ACTION ITEM -
Copy out the data line by line exactly, from its start to the line bearing "4.682 | H | 16 |", inclusive.

EXERCISE DATA -
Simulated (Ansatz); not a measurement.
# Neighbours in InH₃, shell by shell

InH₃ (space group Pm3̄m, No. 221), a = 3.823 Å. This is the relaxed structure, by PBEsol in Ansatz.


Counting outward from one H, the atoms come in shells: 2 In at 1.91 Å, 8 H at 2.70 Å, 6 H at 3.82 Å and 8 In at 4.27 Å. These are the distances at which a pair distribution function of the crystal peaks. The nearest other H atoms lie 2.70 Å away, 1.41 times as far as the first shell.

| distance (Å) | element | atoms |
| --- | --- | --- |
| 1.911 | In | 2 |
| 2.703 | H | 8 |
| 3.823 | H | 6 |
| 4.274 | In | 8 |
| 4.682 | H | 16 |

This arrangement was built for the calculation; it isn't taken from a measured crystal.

ANSWER SECTION -
Simulated (Ansatz); not a measurement.
# Neighbours in InH₃, shell by shell

InH₃ (space group Pm3̄m, No. 221), a = 3.823 Å. This is the relaxed structure, by PBEsol in Ansatz.


Counting outward from one H, the atoms come in shells: 2 In at 1.91 Å, 8 H at 2.70 Å, 6 H at 3.82 Å and 8 In at 4.27 Å. These are the distances at which a pair distribution function of the crystal peaks. The nearest other H atoms lie 2.70 Å away, 1.41 times as far as the first shell.

| distance (Å) | element | atoms |
| --- | --- | --- |
| 1.911 | In | 2 |
| 2.703 | H | 8 |
| 3.823 | H | 6 |
| 4.274 | In | 8 |
| 4.682 | H | 16 |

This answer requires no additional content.